▸ **Dataset**:
════════════════════

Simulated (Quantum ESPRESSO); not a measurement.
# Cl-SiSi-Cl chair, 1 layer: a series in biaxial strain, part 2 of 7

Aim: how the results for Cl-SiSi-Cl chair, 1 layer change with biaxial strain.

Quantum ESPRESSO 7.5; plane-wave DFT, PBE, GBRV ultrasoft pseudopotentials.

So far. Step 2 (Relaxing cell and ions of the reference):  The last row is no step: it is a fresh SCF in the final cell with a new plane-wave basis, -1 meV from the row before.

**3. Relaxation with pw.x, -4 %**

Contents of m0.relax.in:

════════════════════

▸ **Action item**:
Your answer must be the full listing, copied exactly.

▸ **Written response**:
Simulated (Quantum ESPRESSO); not a measurement.
# Cl-SiSi-Cl chair, 1 layer: a series in biaxial strain, part 2 of 7

Aim: how the results for Cl-SiSi-Cl chair, 1 layer change with biaxial strain.

Quantum ESPRESSO 7.5; plane-wave DFT, PBE, GBRV ultrasoft pseudopotentials.

So far. Step 2 (Relaxing cell and ions of the reference):  The last row is no step: it is a fresh SCF in the final cell with a new plane-wave basis, -1 meV from the row before.

**3. Relaxation with pw.x, -4 %**

Contents of m0.relax.in:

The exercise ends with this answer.